Source data:
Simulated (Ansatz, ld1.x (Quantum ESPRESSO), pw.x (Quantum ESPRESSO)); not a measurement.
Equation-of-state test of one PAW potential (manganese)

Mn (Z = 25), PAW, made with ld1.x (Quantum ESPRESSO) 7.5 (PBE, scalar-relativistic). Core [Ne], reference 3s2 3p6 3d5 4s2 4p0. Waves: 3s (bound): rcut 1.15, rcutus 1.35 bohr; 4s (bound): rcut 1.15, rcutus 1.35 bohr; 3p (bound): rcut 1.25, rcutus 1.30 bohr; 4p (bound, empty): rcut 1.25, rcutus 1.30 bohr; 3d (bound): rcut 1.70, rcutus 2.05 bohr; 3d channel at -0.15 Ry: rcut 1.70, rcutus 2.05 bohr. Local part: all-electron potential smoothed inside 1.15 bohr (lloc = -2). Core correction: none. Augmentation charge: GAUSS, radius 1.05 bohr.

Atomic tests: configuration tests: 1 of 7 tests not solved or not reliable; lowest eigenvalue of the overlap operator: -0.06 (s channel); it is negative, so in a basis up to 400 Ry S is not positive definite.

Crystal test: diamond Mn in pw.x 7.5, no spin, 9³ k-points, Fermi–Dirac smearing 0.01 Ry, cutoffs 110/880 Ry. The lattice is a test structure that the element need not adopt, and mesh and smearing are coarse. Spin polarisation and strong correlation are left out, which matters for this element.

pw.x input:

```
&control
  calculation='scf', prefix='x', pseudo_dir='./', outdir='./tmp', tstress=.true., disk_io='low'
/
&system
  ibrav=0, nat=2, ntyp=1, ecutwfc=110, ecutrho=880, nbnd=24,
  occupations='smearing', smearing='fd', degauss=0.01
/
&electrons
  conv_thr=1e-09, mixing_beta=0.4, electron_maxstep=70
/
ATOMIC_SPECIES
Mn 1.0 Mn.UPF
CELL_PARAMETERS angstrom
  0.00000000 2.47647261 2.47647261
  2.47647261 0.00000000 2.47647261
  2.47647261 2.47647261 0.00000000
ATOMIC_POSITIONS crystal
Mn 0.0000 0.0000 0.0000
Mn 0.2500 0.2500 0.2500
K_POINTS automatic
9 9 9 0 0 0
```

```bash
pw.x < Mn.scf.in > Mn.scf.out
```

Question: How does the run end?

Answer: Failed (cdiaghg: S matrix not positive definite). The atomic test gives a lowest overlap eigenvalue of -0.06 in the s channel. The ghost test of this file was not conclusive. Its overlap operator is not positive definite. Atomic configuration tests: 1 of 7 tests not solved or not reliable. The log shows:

Work instruction: Each line above from the one with "Crystal test: diamond" up to and including the one with "Question: How does the run end?" must be set down exactly, and no line outside that span may appear.

Task answer:
Crystal test: diamond Mn in pw.x 7.5, no spin, 9³ k-points, Fermi–Dirac smearing 0.01 Ry, cutoffs 110/880 Ry. The lattice is a test structure that the element need not adopt, and mesh and smearing are coarse. Spin polarisation and strong correlation are left out, which matters for this element.

pw.x input:

```
&control
  calculation='scf', prefix='x', pseudo_dir='./', outdir='./tmp', tstress=.true., disk_io='low'
/
&system
  ibrav=0, nat=2, ntyp=1, ecutwfc=110, ecutrho=880, nbnd=24,
  occupations='smearing', smearing='fd', degauss=0.01
/
&electrons
  conv_thr=1e-09, mixing_beta=0.4, electron_maxstep=70
/
ATOMIC_SPECIES
Mn 1.0 Mn.UPF
CELL_PARAMETERS angstrom
  0.00000000 2.47647261 2.47647261
  2.47647261 0.00000000 2.47647261
  2.47647261 2.47647261 0.00000000
ATOMIC_POSITIONS crystal
Mn 0.0000 0.0000 0.0000
Mn 0.2500 0.2500 0.2500
K_POINTS automatic
9 9 9 0 0 0
```

```bash
pw.x < Mn.scf.in > Mn.scf.out
```

Question: How does the run end?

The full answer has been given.